RECORD EXCERPTS:
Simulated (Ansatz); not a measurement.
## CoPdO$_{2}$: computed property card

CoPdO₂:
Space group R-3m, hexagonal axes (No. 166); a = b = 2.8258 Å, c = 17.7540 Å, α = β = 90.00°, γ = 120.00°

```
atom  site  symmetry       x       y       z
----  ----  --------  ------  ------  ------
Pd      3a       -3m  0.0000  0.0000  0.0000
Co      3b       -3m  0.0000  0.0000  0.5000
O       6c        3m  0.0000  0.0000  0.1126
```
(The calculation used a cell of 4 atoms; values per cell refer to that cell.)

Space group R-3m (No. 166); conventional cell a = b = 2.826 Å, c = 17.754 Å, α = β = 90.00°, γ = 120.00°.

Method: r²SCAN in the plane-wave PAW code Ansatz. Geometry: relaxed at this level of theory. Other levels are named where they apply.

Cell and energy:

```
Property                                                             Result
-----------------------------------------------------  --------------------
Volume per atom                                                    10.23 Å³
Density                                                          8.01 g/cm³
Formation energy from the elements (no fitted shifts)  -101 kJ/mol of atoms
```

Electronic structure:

ACTIVITY: The whole listing needs repeating. Match each line exactly.

TASK SOLUTION:
Simulated (Ansatz); not a measurement.
## CoPdO$_{2}$: computed property card

CoPdO₂:
Space group R-3m, hexagonal axes (No. 166); a = b = 2.8258 Å, c = 17.7540 Å, α = β = 90.00°, γ = 120.00°

```
atom  site  symmetry       x       y       z
----  ----  --------  ------  ------  ------
Pd      3a       -3m  0.0000  0.0000  0.0000
Co      3b       -3m  0.0000  0.0000  0.5000
O       6c        3m  0.0000  0.0000  0.1126
```
(The calculation used a cell of 4 atoms; values per cell refer to that cell.)

Space group R-3m (No. 166); conventional cell a = b = 2.826 Å, c = 17.754 Å, α = β = 90.00°, γ = 120.00°.

Method: r²SCAN in the plane-wave PAW code Ansatz. Geometry: relaxed at this level of theory. Other levels are named where they apply.

Cell and energy:

```
Property                                                             Result
-----------------------------------------------------  --------------------
Volume per atom                                                    10.23 Å³
Density                                                          8.01 g/cm³
Formation energy from the elements (no fitted shifts)  -101 kJ/mol of atoms
```

Electronic structure:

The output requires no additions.